■ Work request
Scan the records beneath this line for the line holding "Program: Ansatz 0.2.0." and the line holding "## (2) The reference run", then transcribe exactly those two and all lines between.

■ Given data
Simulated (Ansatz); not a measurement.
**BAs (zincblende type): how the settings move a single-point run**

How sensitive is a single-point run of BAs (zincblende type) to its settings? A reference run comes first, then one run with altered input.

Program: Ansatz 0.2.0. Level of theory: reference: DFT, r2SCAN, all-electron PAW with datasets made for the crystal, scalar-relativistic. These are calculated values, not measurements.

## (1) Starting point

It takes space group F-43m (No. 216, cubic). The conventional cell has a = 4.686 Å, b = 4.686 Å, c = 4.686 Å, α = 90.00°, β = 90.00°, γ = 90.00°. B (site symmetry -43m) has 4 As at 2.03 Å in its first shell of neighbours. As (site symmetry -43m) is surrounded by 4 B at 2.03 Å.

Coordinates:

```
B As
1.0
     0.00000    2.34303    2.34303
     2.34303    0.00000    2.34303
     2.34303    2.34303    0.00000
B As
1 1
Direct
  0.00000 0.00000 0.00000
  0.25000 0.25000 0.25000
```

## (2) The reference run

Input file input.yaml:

■ Exercise solution
Program: Ansatz 0.2.0. Level of theory: reference: DFT, r2SCAN, all-electron PAW with datasets made for the crystal, scalar-relativistic. These are calculated values, not measurements.

## (1) Starting point

It takes space group F-43m (No. 216, cubic). The conventional cell has a = 4.686 Å, b = 4.686 Å, c = 4.686 Å, α = 90.00°, β = 90.00°, γ = 90.00°. B (site symmetry -43m) has 4 As at 2.03 Å in its first shell of neighbours. As (site symmetry -43m) is surrounded by 4 B at 2.03 Å.

Coordinates:

```
B As
1.0
     0.00000    2.34303    2.34303
     2.34303    0.00000    2.34303
     2.34303    2.34303    0.00000
B As
1 1
Direct
  0.00000 0.00000 0.00000
  0.25000 0.25000 0.25000
```

## (2) The reference run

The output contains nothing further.